Dataset excerpts:
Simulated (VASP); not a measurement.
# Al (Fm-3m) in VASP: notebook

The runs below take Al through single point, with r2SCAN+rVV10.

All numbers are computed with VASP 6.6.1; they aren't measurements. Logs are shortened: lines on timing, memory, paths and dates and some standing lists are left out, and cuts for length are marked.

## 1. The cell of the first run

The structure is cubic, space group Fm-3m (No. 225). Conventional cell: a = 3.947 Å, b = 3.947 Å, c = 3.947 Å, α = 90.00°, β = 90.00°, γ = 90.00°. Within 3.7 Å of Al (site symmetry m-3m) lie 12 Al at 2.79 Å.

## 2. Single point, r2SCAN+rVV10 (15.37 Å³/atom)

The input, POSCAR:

Work task:
All the records above must be transcribed without a single change to any word.

Your response:
Simulated (VASP); not a measurement.
# Al (Fm-3m) in VASP: notebook

The runs below take Al through single point, with r2SCAN+rVV10.

All numbers are computed with VASP 6.6.1; they aren't measurements. Logs are shortened: lines on timing, memory, paths and dates and some standing lists are left out, and cuts for length are marked.

## 1. The cell of the first run

The structure is cubic, space group Fm-3m (No. 225). Conventional cell: a = 3.947 Å, b = 3.947 Å, c = 3.947 Å, α = 90.00°, β = 90.00°, γ = 90.00°. Within 3.7 Å of Al (site symmetry m-3m) lie 12 Al at 2.79 Å.

## 2. Single point, r2SCAN+rVV10 (15.37 Å³/atom)

The input, POSCAR:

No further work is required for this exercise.